- - -

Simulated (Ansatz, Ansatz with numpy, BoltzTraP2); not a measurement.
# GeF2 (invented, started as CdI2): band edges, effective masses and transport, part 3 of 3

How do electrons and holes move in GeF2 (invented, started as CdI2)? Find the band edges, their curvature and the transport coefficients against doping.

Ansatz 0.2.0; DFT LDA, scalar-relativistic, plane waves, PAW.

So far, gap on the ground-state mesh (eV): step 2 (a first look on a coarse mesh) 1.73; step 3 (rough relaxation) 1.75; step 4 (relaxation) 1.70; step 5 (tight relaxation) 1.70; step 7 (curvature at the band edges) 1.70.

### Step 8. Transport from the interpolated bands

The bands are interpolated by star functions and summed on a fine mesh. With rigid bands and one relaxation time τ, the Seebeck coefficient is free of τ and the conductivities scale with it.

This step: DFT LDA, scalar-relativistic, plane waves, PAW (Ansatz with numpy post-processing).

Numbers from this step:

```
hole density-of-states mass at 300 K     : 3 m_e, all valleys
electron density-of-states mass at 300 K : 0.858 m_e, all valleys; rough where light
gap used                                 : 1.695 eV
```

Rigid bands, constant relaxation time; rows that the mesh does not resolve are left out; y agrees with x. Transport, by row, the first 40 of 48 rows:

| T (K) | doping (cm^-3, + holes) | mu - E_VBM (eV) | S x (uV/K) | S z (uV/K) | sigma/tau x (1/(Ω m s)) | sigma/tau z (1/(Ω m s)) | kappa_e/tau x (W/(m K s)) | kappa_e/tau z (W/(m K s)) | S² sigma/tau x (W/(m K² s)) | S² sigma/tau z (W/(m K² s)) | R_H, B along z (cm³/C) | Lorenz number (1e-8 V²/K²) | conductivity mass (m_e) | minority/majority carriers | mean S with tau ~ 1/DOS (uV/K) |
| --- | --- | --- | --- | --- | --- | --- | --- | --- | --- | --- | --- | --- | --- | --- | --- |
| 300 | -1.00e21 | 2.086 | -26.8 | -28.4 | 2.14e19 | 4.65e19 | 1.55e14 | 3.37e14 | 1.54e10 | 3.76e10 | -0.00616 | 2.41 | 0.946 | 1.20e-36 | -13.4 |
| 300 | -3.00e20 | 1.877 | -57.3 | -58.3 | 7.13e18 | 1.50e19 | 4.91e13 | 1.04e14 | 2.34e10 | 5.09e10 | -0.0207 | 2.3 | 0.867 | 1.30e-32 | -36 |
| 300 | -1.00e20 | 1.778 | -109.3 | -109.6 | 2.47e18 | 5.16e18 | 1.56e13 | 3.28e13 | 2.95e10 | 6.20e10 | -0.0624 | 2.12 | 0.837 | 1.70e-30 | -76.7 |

- - -

▸ Work request
Reproduce exactly the section above that begins at the line containing "This step: DFT" and ends at the line containing "1.30e-32 | -36 |", leaving out all other lines.

▸ Written solution
This step: DFT LDA, scalar-relativistic, plane waves, PAW (Ansatz with numpy post-processing).

Numbers from this step:

```
hole density-of-states mass at 300 K     : 3 m_e, all valleys
electron density-of-states mass at 300 K : 0.858 m_e, all valleys; rough where light
gap used                                 : 1.695 eV
```

Rigid bands, constant relaxation time; rows that the mesh does not resolve are left out; y agrees with x. Transport, by row, the first 40 of 48 rows:

| T (K) | doping (cm^-3, + holes) | mu - E_VBM (eV) | S x (uV/K) | S z (uV/K) | sigma/tau x (1/(Ω m s)) | sigma/tau z (1/(Ω m s)) | kappa_e/tau x (W/(m K s)) | kappa_e/tau z (W/(m K s)) | S² sigma/tau x (W/(m K² s)) | S² sigma/tau z (W/(m K² s)) | R_H, B along z (cm³/C) | Lorenz number (1e-8 V²/K²) | conductivity mass (m_e) | minority/majority carriers | mean S with tau ~ 1/DOS (uV/K) |
| --- | --- | --- | --- | --- | --- | --- | --- | --- | --- | --- | --- | --- | --- | --- | --- |
| 300 | -1.00e21 | 2.086 | -26.8 | -28.4 | 2.14e19 | 4.65e19 | 1.55e14 | 3.37e14 | 1.54e10 | 3.76e10 | -0.00616 | 2.41 | 0.946 | 1.20e-36 | -13.4 |
| 300 | -3.00e20 | 1.877 | -57.3 | -58.3 | 7.13e18 | 1.50e19 | 4.91e13 | 1.04e14 | 2.34e10 | 5.09e10 | -0.0207 | 2.3 | 0.867 | 1.30e-32 | -36 |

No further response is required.